--- Assigned task ---
Below are some records; quote exactly the lines from the one that contains "Computed with PHREEQC" through the one that contains "Problem. Order these", inclusive, and no others.

*** Begin section ***

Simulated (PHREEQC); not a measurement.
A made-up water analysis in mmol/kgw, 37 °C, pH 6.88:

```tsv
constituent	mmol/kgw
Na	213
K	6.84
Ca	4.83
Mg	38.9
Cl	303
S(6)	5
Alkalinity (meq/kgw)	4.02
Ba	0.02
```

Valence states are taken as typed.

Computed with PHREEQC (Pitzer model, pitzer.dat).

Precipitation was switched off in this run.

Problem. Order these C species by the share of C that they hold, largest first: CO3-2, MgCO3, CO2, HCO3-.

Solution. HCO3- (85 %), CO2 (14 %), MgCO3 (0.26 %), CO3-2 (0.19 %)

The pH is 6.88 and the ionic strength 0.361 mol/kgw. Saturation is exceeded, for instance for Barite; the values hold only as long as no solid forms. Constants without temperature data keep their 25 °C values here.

*** End section ***

--- Task answer ---
Computed with PHREEQC (Pitzer model, pitzer.dat).

Precipitation was switched off in this run.

Problem. Order these C species by the share of C that they hold, largest first: CO3-2, MgCO3, CO2, HCO3-.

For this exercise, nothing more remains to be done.